- _WORK INSTRUCTION_: As the lines appear below, please set them down exactly, starting at the first and finishing with the one containing "Give the structural formula.".

- _PROVIDED MATERIAL_:
- Opening Delimiter -
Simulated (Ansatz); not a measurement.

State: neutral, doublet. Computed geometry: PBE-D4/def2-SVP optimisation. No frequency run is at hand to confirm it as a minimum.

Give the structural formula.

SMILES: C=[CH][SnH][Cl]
- Closing Delimiter -

- _REPLY_:
Simulated (Ansatz); not a measurement.

State: neutral, doublet. Computed geometry: PBE-D4/def2-SVP optimisation. No frequency run is at hand to confirm it as a minimum.

Give the structural formula.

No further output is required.